■ DATASET ENTRIES:
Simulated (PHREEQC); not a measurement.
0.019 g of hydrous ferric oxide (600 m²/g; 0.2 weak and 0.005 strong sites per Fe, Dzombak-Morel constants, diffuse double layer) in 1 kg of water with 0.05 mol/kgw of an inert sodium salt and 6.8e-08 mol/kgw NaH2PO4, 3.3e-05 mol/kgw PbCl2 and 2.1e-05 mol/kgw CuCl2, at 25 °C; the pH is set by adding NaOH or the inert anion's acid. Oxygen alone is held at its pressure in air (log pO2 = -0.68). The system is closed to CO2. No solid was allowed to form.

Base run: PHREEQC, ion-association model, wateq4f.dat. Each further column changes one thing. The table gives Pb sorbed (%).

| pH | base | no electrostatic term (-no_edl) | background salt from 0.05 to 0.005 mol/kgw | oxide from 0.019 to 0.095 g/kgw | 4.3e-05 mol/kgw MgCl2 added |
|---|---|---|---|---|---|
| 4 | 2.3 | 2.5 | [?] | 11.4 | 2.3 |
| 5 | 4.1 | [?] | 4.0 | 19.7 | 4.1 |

■ WORK INSTRUCTION:
Please transcribe the data above without changes, from its first line to its "11.4 | 2.3 |" line, and leave out anything past that.

■ WRITTEN RESPONSE:
Simulated (PHREEQC); not a measurement.
0.019 g of hydrous ferric oxide (600 m²/g; 0.2 weak and 0.005 strong sites per Fe, Dzombak-Morel constants, diffuse double layer) in 1 kg of water with 0.05 mol/kgw of an inert sodium salt and 6.8e-08 mol/kgw NaH2PO4, 3.3e-05 mol/kgw PbCl2 and 2.1e-05 mol/kgw CuCl2, at 25 °C; the pH is set by adding NaOH or the inert anion's acid. Oxygen alone is held at its pressure in air (log pO2 = -0.68). The system is closed to CO2. No solid was allowed to form.

Base run: PHREEQC, ion-association model, wateq4f.dat. Each further column changes one thing. The table gives Pb sorbed (%).

| pH | base | no electrostatic term (-no_edl) | background salt from 0.05 to 0.005 mol/kgw | oxide from 0.019 to 0.095 g/kgw | 4.3e-05 mol/kgw MgCl2 added |
|---|---|---|---|---|---|
| 4 | 2.3 | 2.5 | [?] | 11.4 | 2.3 |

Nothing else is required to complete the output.